Action item → What is needed is an exact copy of every entry below.

Provided material →
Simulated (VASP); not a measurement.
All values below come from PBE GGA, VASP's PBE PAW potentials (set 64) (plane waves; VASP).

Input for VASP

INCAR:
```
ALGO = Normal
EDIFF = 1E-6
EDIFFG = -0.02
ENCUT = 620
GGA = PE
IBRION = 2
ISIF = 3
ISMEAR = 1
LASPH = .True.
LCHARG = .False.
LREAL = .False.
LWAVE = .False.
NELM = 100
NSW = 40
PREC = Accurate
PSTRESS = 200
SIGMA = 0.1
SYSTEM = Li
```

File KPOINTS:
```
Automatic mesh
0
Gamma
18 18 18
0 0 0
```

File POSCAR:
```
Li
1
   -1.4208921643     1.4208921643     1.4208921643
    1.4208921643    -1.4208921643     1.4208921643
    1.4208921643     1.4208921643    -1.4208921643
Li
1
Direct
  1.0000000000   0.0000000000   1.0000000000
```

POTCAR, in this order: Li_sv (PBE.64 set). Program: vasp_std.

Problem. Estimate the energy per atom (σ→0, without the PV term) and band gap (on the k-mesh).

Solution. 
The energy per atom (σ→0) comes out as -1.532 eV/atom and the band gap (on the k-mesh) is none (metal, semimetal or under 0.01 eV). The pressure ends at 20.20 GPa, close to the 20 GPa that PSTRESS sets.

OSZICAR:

Solution →
Simulated (VASP); not a measurement.
All values below come from PBE GGA, VASP's PBE PAW potentials (set 64) (plane waves; VASP).

Input for VASP

INCAR:
```
ALGO = Normal
EDIFF = 1E-6
EDIFFG = -0.02
ENCUT = 620
GGA = PE
IBRION = 2
ISIF = 3
ISMEAR = 1
LASPH = .True.
LCHARG = .False.
LREAL = .False.
LWAVE = .False.
NELM = 100
NSW = 40
PREC = Accurate
PSTRESS = 200
SIGMA = 0.1
SYSTEM = Li
```

File KPOINTS:
```
Automatic mesh
0
Gamma
18 18 18
0 0 0
```

File POSCAR:
```
Li
1
   -1.4208921643     1.4208921643     1.4208921643
    1.4208921643    -1.4208921643     1.4208921643
    1.4208921643     1.4208921643    -1.4208921643
Li
1
Direct
  1.0000000000   0.0000000000   1.0000000000
```

POTCAR, in this order: Li_sv (PBE.64 set). Program: vasp_std.

Problem. Estimate the energy per atom (σ→0, without the PV term) and band gap (on the k-mesh).

Solution. 
The energy per atom (σ→0) comes out as -1.532 eV/atom and the band gap (on the k-mesh) is none (metal, semimetal or under 0.01 eV). The pressure ends at 20.20 GPa, close to the 20 GPa that PSTRESS sets.

OSZICAR:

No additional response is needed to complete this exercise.